Given records:
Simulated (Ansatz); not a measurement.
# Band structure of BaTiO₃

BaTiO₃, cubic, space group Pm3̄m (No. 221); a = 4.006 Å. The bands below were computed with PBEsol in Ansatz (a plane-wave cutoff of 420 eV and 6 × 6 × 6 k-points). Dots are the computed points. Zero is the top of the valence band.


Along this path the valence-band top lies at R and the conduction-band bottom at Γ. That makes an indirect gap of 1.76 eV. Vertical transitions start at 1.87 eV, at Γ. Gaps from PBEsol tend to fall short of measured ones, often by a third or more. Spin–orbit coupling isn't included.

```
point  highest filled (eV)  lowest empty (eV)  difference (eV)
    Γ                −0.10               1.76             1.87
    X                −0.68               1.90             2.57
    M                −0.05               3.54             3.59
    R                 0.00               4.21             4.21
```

Required action: Reproduce exactly the lines of the records above from the one with "# Band structure of BaTiO₃" to the one with "BaTiO₃, cubic, space", both included, and leave out everything else.

Your solution:
# Band structure of BaTiO₃

BaTiO₃, cubic, space group Pm3̄m (No. 221); a = 4.006 Å. The bands below were computed with PBEsol in Ansatz (a plane-wave cutoff of 420 eV and 6 × 6 × 6 k-points). Dots are the computed points. Zero is the top of the valence band.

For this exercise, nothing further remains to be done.